▸ EXERCISE:
Only a slice of the listing below is wanted. Retype the lines from the one containing "The 7 passes" through the one containing "in the log).*", exactly, both ends included.

▸ DATA FOR ANALYSIS:
[Start of section]

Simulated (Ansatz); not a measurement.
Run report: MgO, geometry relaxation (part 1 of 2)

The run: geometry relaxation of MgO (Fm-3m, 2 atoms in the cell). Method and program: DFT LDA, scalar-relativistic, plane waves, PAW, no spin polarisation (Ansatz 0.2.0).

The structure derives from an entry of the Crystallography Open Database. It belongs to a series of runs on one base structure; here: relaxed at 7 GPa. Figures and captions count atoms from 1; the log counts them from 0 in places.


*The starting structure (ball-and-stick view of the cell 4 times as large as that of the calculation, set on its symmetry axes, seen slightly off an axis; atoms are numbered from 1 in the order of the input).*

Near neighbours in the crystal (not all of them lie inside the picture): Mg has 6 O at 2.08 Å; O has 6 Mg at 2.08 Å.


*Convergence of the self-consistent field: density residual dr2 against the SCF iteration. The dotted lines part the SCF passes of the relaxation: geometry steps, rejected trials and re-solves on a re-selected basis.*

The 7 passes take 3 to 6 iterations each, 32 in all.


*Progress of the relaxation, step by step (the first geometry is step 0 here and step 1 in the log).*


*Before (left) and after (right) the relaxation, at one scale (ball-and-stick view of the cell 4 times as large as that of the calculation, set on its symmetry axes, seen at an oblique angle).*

[End of section]

▸ EXERCISE ANSWER:
The 7 passes take 3 to 6 iterations each, 32 in all.


*Progress of the relaxation, step by step (the first geometry is step 0 here and step 1 in the log).*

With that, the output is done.